Top of DATA EXTRACTS

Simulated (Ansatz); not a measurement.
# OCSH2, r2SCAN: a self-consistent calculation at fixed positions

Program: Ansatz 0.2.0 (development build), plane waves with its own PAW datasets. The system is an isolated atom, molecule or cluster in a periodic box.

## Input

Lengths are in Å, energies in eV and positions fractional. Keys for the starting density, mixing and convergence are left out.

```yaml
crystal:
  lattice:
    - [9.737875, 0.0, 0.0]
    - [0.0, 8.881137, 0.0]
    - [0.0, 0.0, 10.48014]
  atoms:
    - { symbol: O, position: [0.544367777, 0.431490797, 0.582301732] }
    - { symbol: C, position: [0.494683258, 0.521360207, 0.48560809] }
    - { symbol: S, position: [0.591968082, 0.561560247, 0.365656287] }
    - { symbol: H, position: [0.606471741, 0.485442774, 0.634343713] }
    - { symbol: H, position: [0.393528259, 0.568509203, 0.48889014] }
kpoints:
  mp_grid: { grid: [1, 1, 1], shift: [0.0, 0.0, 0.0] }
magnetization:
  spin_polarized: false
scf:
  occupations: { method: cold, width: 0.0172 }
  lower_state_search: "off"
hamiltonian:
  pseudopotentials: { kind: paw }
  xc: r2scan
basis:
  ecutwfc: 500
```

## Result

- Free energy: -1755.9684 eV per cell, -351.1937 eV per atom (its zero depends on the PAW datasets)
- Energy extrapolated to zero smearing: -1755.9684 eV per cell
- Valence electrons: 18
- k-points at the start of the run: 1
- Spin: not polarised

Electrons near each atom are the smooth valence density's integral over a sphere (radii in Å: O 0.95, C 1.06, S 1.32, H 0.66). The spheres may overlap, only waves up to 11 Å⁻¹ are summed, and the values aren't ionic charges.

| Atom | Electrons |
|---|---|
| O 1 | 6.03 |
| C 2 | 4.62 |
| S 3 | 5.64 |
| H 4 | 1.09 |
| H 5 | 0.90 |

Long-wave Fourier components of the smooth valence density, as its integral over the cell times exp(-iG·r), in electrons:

Bottom of DATA EXTRACTS

# WORK ORDER
Start with the first line of the data and print every line exactly. The line containing "- Free energy: -1755.9684" is the last one to include.

# SOLUTION
Simulated (Ansatz); not a measurement.
# OCSH2, r2SCAN: a self-consistent calculation at fixed positions

Program: Ansatz 0.2.0 (development build), plane waves with its own PAW datasets. The system is an isolated atom, molecule or cluster in a periodic box.

## Input

Lengths are in Å, energies in eV and positions fractional. Keys for the starting density, mixing and convergence are left out.

```yaml
crystal:
  lattice:
    - [9.737875, 0.0, 0.0]
    - [0.0, 8.881137, 0.0]
    - [0.0, 0.0, 10.48014]
  atoms:
    - { symbol: O, position: [0.544367777, 0.431490797, 0.582301732] }
    - { symbol: C, position: [0.494683258, 0.521360207, 0.48560809] }
    - { symbol: S, position: [0.591968082, 0.561560247, 0.365656287] }
    - { symbol: H, position: [0.606471741, 0.485442774, 0.634343713] }
    - { symbol: H, position: [0.393528259, 0.568509203, 0.48889014] }
kpoints:
  mp_grid: { grid: [1, 1, 1], shift: [0.0, 0.0, 0.0] }
magnetization:
  spin_polarized: false
scf:
  occupations: { method: cold, width: 0.0172 }
  lower_state_search: "off"
hamiltonian:
  pseudopotentials: { kind: paw }
  xc: r2scan
basis:
  ecutwfc: 500
```

## Result

- Free energy: -1755.9684 eV per cell, -351.1937 eV per atom (its zero depends on the PAW datasets)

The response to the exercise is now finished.